┌──

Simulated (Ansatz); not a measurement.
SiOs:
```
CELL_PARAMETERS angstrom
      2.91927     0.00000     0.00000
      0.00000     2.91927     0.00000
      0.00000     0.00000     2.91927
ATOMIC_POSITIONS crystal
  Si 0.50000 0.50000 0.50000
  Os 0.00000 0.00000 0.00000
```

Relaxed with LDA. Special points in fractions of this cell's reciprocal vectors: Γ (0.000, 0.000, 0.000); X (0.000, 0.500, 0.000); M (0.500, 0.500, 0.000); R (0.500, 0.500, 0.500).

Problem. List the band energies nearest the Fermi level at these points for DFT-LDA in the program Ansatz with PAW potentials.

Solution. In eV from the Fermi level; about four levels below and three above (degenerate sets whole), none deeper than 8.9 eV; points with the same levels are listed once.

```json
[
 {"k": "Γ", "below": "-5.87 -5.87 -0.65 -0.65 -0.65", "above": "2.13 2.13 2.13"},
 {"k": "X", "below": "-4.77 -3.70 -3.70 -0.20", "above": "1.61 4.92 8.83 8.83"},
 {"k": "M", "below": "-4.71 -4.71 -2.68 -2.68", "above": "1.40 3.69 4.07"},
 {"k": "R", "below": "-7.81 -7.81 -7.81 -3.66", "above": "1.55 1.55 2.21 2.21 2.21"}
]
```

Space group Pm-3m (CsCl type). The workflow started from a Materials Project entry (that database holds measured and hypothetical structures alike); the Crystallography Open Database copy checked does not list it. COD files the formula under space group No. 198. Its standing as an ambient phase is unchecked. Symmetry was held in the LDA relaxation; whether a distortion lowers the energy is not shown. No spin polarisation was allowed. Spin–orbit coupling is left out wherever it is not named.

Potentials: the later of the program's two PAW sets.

└──

» **BRIEF**
Word for word, repeat the data from its first line through the line with "Problem. List the", including both of those lines and no others.

» **WRITTEN RESPONSE**
Simulated (Ansatz); not a measurement.
SiOs:
```
CELL_PARAMETERS angstrom
      2.91927     0.00000     0.00000
      0.00000     2.91927     0.00000
      0.00000     0.00000     2.91927
ATOMIC_POSITIONS crystal
  Si 0.50000 0.50000 0.50000
  Os 0.00000 0.00000 0.00000
```

Relaxed with LDA. Special points in fractions of this cell's reciprocal vectors: Γ (0.000, 0.000, 0.000); X (0.000, 0.500, 0.000); M (0.500, 0.500, 0.000); R (0.500, 0.500, 0.500).

Problem. List the band energies nearest the Fermi level at these points for DFT-LDA in the program Ansatz with PAW potentials.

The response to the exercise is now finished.